*** Begin section ***
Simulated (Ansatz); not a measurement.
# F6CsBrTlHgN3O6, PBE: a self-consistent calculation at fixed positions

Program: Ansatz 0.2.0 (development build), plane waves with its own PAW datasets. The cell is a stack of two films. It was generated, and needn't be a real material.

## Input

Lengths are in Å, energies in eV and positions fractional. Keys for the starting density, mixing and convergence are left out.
*** End section ***

REQUIREMENT
A word-for-word transcription of all the data is needed.

TASK ANSWER
Simulated (Ansatz); not a measurement.
# F6CsBrTlHgN3O6, PBE: a self-consistent calculation at fixed positions

Program: Ansatz 0.2.0 (development build), plane waves with its own PAW datasets. The cell is a stack of two films. It was generated, and needn't be a real material.

## Input

Lengths are in Å, energies in eV and positions fractional. Keys for the starting density, mixing and convergence are left out.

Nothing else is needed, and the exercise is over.